Segment Start: Information

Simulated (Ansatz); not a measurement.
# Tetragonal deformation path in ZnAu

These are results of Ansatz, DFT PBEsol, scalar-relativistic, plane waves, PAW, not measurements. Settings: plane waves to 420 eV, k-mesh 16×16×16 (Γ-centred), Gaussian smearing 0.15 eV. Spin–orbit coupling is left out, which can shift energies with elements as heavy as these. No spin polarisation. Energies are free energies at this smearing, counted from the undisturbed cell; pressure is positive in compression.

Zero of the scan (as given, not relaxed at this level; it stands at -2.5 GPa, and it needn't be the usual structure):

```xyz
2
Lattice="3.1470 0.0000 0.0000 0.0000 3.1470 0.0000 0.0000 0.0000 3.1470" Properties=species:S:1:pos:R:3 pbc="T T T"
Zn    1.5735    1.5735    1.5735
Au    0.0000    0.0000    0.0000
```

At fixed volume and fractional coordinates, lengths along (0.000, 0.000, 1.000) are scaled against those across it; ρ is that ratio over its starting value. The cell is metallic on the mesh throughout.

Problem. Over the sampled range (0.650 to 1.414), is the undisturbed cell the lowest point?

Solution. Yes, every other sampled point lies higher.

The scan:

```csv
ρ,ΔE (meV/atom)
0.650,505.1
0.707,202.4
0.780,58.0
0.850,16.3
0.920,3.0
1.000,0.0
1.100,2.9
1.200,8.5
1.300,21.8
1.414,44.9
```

Segment End: Information

> [Task item] Restate the data verbatim through the "# Tetragonal deformation path in ZnAu" line.

> [Exercise answer]
Simulated (Ansatz); not a measurement.
# Tetragonal deformation path in ZnAu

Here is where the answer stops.